**Data listing:**
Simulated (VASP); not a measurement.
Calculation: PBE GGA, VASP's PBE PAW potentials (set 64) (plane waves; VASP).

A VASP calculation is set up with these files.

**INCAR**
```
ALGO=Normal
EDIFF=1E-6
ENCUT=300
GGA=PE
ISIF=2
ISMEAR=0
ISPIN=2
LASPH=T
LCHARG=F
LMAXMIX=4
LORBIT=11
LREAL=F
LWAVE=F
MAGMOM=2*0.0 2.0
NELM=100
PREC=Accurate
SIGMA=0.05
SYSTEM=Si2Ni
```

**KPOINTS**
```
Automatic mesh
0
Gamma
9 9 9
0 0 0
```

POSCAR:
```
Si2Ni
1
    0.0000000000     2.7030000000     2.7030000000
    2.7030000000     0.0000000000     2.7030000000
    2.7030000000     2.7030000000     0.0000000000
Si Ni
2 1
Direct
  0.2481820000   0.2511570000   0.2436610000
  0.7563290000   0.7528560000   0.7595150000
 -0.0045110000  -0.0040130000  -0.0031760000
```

**Task item:** Every record above must be set down again, word for word.

**Task solution:**
Simulated (VASP); not a measurement.
Calculation: PBE GGA, VASP's PBE PAW potentials (set 64) (plane waves; VASP).

A VASP calculation is set up with these files.

**INCAR**
```
ALGO=Normal
EDIFF=1E-6
ENCUT=300
GGA=PE
ISIF=2
ISMEAR=0
ISPIN=2
LASPH=T
LCHARG=F
LMAXMIX=4
LORBIT=11
LREAL=F
LWAVE=F
MAGMOM=2*0.0 2.0
NELM=100
PREC=Accurate
SIGMA=0.05
SYSTEM=Si2Ni
```

**KPOINTS**
```
Automatic mesh
0
Gamma
9 9 9
0 0 0
```

POSCAR:
```
Si2Ni
1
    0.0000000000     2.7030000000     2.7030000000
    2.7030000000     0.0000000000     2.7030000000
    2.7030000000     2.7030000000     0.0000000000
Si Ni
2 1
Direct
  0.2481820000   0.2511570000   0.2436610000
  0.7563290000   0.7528560000   0.7595150000
 -0.0045110000  -0.0040130000  -0.0031760000
```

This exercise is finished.